> Work task:
Exactly the lines starting at the line containing "-0.1726 | 0.0402 |" and ending at the line containing "1.595 | +0.041 |" are to be written out from the listing below, both included.

※ ※ ※
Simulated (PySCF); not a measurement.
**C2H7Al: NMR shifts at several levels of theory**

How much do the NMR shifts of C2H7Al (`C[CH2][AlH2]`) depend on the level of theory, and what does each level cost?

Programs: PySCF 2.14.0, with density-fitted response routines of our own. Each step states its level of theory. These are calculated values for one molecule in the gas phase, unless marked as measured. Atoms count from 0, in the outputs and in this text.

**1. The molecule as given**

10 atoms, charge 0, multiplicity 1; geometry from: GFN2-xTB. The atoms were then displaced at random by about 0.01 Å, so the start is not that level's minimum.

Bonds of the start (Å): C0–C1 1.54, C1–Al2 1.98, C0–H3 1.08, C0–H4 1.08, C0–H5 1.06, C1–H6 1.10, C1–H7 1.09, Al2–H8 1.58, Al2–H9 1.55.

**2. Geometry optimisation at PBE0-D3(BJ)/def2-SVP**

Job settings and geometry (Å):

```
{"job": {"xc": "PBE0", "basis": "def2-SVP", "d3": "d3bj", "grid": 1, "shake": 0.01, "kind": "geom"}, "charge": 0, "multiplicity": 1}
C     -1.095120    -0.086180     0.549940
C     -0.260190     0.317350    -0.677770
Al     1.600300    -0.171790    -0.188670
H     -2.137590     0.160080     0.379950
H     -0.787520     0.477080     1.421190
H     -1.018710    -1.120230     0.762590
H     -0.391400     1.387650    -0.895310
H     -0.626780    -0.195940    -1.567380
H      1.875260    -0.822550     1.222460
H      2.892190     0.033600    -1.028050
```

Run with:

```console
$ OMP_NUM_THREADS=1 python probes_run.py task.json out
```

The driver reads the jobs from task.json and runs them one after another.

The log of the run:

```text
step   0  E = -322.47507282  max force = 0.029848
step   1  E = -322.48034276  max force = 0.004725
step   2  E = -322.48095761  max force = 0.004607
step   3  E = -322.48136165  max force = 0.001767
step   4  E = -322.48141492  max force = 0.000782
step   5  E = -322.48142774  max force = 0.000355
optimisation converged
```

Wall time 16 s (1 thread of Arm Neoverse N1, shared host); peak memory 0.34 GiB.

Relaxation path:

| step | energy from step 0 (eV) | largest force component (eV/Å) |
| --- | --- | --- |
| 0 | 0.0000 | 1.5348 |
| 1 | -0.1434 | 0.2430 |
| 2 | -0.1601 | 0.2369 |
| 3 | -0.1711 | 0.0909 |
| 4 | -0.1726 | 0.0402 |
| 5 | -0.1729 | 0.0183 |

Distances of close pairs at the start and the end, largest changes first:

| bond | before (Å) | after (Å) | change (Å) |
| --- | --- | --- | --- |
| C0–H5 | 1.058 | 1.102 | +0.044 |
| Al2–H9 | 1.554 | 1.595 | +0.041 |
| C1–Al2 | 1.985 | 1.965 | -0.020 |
※ ※ ※

> Exercise solution:
| 4 | -0.1726 | 0.0402 |
| 5 | -0.1729 | 0.0183 |

Distances of close pairs at the start and the end, largest changes first:

| bond | before (Å) | after (Å) | change (Å) |
| --- | --- | --- | --- |
| C0–H5 | 1.058 | 1.102 | +0.044 |
| Al2–H9 | 1.554 | 1.595 | +0.041 |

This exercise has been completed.